→ Source data:
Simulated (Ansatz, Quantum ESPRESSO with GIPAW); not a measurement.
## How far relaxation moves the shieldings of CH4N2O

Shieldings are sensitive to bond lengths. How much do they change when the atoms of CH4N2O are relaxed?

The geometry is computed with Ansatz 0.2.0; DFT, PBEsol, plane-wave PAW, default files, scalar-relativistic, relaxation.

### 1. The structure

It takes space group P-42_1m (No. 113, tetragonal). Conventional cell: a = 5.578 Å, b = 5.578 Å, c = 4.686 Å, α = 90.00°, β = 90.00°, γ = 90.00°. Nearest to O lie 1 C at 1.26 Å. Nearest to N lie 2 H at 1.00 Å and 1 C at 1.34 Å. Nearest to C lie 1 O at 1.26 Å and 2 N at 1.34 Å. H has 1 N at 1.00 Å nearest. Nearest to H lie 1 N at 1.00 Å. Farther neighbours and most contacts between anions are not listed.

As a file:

→ Assigned task: The whole listing, restated word for word, is the expected answer.

→ Exercise response:
Simulated (Ansatz, Quantum ESPRESSO with GIPAW); not a measurement.
## How far relaxation moves the shieldings of CH4N2O

Shieldings are sensitive to bond lengths. How much do they change when the atoms of CH4N2O are relaxed?

The geometry is computed with Ansatz 0.2.0; DFT, PBEsol, plane-wave PAW, default files, scalar-relativistic, relaxation.

### 1. The structure

It takes space group P-42_1m (No. 113, tetragonal). Conventional cell: a = 5.578 Å, b = 5.578 Å, c = 4.686 Å, α = 90.00°, β = 90.00°, γ = 90.00°. Nearest to O lie 1 C at 1.26 Å. Nearest to N lie 2 H at 1.00 Å and 1 C at 1.34 Å. Nearest to C lie 1 O at 1.26 Å and 2 N at 1.34 Å. H has 1 N at 1.00 Å nearest. Nearest to H lie 1 N at 1.00 Å. Farther neighbours and most contacts between anions are not listed.

As a file:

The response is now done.